*Required action*. Return verbatim every line from the first line of the data below to the line that contains "This script for", inclusive, and no further.

++++++++++++++++++++

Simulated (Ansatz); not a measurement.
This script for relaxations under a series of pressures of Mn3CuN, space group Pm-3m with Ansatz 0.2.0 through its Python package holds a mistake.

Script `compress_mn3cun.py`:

++++++++++++++++++++

*Your solution*.
Simulated (Ansatz); not a measurement.
This script for relaxations under a series of pressures of Mn3CuN, space group Pm-3m with Ansatz 0.2.0 through its Python package holds a mistake.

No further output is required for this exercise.